- [EXERCISE]: The response should be the complete listing below, unchanged.

━━ DATA EXCERPTS ━━
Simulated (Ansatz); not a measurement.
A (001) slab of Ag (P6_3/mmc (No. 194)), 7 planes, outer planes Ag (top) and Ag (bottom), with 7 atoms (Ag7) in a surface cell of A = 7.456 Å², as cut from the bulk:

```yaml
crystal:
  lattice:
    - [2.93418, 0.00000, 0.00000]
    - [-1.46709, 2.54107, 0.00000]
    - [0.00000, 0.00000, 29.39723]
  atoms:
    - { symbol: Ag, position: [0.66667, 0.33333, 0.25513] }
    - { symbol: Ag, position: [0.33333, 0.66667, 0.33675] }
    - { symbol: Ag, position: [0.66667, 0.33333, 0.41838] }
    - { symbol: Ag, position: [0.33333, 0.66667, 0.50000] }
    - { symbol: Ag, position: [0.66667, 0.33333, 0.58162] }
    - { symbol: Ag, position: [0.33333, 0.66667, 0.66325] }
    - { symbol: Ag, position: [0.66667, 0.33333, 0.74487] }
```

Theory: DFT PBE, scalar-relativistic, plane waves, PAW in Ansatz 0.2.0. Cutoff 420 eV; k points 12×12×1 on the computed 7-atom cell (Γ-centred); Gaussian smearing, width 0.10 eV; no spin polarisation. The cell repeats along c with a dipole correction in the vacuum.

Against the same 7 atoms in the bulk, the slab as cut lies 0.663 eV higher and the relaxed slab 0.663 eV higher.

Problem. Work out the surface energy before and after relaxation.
━━━

- [PROBLEM SOLUTION]:
Simulated (Ansatz); not a measurement.
A (001) slab of Ag (P6_3/mmc (No. 194)), 7 planes, outer planes Ag (top) and Ag (bottom), with 7 atoms (Ag7) in a surface cell of A = 7.456 Å², as cut from the bulk:

```yaml
crystal:
  lattice:
    - [2.93418, 0.00000, 0.00000]
    - [-1.46709, 2.54107, 0.00000]
    - [0.00000, 0.00000, 29.39723]
  atoms:
    - { symbol: Ag, position: [0.66667, 0.33333, 0.25513] }
    - { symbol: Ag, position: [0.33333, 0.66667, 0.33675] }
    - { symbol: Ag, position: [0.66667, 0.33333, 0.41838] }
    - { symbol: Ag, position: [0.33333, 0.66667, 0.50000] }
    - { symbol: Ag, position: [0.66667, 0.33333, 0.58162] }
    - { symbol: Ag, position: [0.33333, 0.66667, 0.66325] }
    - { symbol: Ag, position: [0.66667, 0.33333, 0.74487] }
```

Theory: DFT PBE, scalar-relativistic, plane waves, PAW in Ansatz 0.2.0. Cutoff 420 eV; k points 12×12×1 on the computed 7-atom cell (Γ-centred); Gaussian smearing, width 0.10 eV; no spin polarisation. The cell repeats along c with a dipole correction in the vacuum.

Against the same 7 atoms in the bulk, the slab as cut lies 0.663 eV higher and the relaxed slab 0.663 eV higher.

Problem. Work out the surface energy before and after relaxation.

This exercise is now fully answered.